+++
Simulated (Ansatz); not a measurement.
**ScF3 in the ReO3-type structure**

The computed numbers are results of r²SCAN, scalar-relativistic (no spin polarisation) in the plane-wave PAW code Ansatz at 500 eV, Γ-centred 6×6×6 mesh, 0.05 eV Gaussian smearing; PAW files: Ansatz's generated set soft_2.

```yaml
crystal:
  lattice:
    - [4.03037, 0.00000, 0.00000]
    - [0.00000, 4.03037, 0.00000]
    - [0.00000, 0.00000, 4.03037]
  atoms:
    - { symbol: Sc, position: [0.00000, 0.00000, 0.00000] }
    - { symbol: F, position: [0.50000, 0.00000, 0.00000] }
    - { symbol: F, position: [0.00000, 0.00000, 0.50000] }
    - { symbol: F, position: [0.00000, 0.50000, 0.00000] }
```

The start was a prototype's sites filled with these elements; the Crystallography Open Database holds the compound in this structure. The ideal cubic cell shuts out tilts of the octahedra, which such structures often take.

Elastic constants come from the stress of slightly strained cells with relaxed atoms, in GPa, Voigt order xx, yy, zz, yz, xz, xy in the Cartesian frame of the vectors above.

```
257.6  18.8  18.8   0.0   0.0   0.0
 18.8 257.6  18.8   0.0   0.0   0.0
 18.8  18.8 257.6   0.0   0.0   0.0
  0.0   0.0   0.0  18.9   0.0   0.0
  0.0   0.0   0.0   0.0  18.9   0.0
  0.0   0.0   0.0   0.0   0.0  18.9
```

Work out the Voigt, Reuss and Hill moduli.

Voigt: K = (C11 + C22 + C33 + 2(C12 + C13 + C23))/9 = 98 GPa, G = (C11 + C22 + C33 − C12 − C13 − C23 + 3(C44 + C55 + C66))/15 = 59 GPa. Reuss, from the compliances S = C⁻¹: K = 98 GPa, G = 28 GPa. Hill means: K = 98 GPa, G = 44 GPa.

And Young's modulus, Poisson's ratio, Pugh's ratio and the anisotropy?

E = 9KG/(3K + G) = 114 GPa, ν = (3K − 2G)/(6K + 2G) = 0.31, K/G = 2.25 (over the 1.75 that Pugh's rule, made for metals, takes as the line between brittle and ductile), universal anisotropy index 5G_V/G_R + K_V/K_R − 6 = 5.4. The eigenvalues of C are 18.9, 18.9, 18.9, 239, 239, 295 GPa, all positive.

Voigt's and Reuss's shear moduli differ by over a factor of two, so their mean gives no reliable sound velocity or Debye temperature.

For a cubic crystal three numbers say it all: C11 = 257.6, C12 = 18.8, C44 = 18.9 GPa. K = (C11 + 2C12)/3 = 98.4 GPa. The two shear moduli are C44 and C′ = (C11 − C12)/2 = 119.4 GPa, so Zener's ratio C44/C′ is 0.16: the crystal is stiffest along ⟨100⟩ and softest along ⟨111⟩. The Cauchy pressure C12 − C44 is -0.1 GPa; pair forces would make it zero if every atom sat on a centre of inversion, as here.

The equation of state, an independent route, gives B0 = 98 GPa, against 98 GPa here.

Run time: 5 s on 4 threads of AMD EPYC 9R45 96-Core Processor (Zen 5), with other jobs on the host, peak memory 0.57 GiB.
+++

**ASSIGNMENT**
All that is wanted is a faithful reproduction of the line above with "Elastic constants come", the line with "The equation of", and every line in between.

**REPLY**
Elastic constants come from the stress of slightly strained cells with relaxed atoms, in GPa, Voigt order xx, yy, zz, yz, xz, xy in the Cartesian frame of the vectors above.

```
257.6  18.8  18.8   0.0   0.0   0.0
 18.8 257.6  18.8   0.0   0.0   0.0
 18.8  18.8 257.6   0.0   0.0   0.0
  0.0   0.0   0.0  18.9   0.0   0.0
  0.0   0.0   0.0   0.0  18.9   0.0
  0.0   0.0   0.0   0.0   0.0  18.9
```

Work out the Voigt, Reuss and Hill moduli.

Voigt: K = (C11 + C22 + C33 + 2(C12 + C13 + C23))/9 = 98 GPa, G = (C11 + C22 + C33 − C12 − C13 − C23 + 3(C44 + C55 + C66))/15 = 59 GPa. Reuss, from the compliances S = C⁻¹: K = 98 GPa, G = 28 GPa. Hill means: K = 98 GPa, G = 44 GPa.

And Young's modulus, Poisson's ratio, Pugh's ratio and the anisotropy?

E = 9KG/(3K + G) = 114 GPa, ν = (3K − 2G)/(6K + 2G) = 0.31, K/G = 2.25 (over the 1.75 that Pugh's rule, made for metals, takes as the line between brittle and ductile), universal anisotropy index 5G_V/G_R + K_V/K_R − 6 = 5.4. The eigenvalues of C are 18.9, 18.9, 18.9, 239, 239, 295 GPa, all positive.

Voigt's and Reuss's shear moduli differ by over a factor of two, so their mean gives no reliable sound velocity or Debye temperature.

For a cubic crystal three numbers say it all: C11 = 257.6, C12 = 18.8, C44 = 18.9 GPa. K = (C11 + 2C12)/3 = 98.4 GPa. The two shear moduli are C44 and C′ = (C11 − C12)/2 = 119.4 GPa, so Zener's ratio C44/C′ is 0.16: the crystal is stiffest along ⟨100⟩ and softest along ⟨111⟩. The Cauchy pressure C12 − C44 is -0.1 GPa; pair forces would make it zero if every atom sat on a centre of inversion, as here.

The equation of state, an independent route, gives B0 = 98 GPa, against 98 GPa here.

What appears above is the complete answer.